### Supplied material
Segment Open
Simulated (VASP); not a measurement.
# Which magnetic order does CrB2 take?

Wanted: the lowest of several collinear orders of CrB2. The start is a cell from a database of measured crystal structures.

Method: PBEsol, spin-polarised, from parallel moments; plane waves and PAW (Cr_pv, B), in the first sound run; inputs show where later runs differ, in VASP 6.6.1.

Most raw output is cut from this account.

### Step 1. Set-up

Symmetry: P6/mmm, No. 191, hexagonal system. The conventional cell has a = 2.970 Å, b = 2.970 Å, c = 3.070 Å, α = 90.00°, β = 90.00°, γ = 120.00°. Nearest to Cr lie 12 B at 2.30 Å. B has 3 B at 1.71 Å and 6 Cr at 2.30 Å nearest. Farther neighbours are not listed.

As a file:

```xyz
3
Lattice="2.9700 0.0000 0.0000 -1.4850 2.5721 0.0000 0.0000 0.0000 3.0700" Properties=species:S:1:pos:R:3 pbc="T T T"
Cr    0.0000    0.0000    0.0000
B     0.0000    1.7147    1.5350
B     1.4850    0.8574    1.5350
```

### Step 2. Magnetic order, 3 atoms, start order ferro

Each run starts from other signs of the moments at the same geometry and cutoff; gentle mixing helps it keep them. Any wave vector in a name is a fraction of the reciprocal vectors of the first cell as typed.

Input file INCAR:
Segment Closed

Going back over the entries above, copy word for word every line from the one that has "### Step 2." on through the one that has "Each run starts".

### Step 2. Magnetic order, 3 atoms, start order ferro

Each run starts from other signs of the moments at the same geometry and cutoff; gentle mixing helps it keep them. Any wave vector in a name is a fraction of the reciprocal vectors of the first cell as typed.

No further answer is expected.